* Assigned task
Reproduce exactly, and only, the lines running from the start of the entries below to the line containing "# RbBH4, Hartree-Fock: a".

#### Record set

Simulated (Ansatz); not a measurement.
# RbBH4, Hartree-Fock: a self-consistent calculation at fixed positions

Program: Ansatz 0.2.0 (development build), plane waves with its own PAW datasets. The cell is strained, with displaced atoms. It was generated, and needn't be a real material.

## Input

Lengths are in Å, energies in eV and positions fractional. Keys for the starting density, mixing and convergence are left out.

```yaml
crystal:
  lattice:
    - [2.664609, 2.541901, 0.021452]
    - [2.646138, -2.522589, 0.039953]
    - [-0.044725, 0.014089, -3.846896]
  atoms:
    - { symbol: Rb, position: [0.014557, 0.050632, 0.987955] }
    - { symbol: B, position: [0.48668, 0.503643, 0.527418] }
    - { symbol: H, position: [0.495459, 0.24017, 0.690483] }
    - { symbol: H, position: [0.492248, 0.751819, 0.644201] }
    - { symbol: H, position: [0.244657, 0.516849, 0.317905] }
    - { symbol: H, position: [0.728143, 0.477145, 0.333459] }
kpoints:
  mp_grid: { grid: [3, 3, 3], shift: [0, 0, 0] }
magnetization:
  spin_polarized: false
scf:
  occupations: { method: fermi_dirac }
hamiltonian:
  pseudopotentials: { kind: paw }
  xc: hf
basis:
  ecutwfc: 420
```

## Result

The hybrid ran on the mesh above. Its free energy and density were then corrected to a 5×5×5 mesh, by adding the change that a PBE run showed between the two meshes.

########

* Answer area
Simulated (Ansatz); not a measurement.
# RbBH4, Hartree-Fock: a self-consistent calculation at fixed positions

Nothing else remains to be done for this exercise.